#### [DATA FOR REVIEW]
_____

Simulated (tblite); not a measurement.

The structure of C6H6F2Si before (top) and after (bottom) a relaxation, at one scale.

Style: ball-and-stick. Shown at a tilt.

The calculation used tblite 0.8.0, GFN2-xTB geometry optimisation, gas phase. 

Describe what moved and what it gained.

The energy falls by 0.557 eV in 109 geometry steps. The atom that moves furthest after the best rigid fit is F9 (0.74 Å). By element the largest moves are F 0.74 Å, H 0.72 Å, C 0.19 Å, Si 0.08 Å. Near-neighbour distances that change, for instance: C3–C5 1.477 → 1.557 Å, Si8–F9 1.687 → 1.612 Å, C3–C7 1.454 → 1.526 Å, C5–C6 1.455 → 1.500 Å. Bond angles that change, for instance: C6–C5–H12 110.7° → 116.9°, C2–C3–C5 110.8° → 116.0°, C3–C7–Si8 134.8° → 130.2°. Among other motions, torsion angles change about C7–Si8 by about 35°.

_____

#### [WORK ORDER]
Take the entries above and copy them exactly from the first line through the line with "Describe what moved and what it gained."; leave out every line after it.

#### [ANSWER SECTION]
Simulated (tblite); not a measurement.

The structure of C6H6F2Si before (top) and after (bottom) a relaxation, at one scale.

Style: ball-and-stick. Shown at a tilt.

The calculation used tblite 0.8.0, GFN2-xTB geometry optimisation, gas phase. 

Describe what moved and what it gained.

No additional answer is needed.